* * * * * * *

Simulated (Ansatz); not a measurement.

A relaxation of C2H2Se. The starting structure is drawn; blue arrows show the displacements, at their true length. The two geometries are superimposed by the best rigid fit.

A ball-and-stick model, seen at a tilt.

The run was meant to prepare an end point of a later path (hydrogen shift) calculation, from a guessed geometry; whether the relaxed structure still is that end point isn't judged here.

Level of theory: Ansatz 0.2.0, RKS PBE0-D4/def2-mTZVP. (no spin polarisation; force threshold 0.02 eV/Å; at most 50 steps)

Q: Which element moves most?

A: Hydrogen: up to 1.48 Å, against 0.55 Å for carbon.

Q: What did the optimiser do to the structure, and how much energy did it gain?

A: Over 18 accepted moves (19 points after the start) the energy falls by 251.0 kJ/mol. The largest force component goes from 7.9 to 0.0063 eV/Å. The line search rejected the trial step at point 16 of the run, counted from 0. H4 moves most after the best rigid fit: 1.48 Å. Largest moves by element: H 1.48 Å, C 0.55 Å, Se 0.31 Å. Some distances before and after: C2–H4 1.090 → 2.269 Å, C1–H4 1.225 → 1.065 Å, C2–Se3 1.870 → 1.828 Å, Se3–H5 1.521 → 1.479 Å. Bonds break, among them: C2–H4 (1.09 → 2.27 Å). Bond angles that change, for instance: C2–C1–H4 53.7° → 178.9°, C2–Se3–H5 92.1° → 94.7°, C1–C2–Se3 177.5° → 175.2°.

* * * * * * *

■ Work task
Extract, please, the lines from the start of the entries above through the one with "Q: What did", both included, reproducing each exactly and adding nothing.

■ Exercise response
Simulated (Ansatz); not a measurement.

A relaxation of C2H2Se. The starting structure is drawn; blue arrows show the displacements, at their true length. The two geometries are superimposed by the best rigid fit.

A ball-and-stick model, seen at a tilt.

The run was meant to prepare an end point of a later path (hydrogen shift) calculation, from a guessed geometry; whether the relaxed structure still is that end point isn't judged here.

Level of theory: Ansatz 0.2.0, RKS PBE0-D4/def2-mTZVP. (no spin polarisation; force threshold 0.02 eV/Å; at most 50 steps)

Q: Which element moves most?

A: Hydrogen: up to 1.48 Å, against 0.55 Å for carbon.

Q: What did the optimiser do to the structure, and how much energy did it gain?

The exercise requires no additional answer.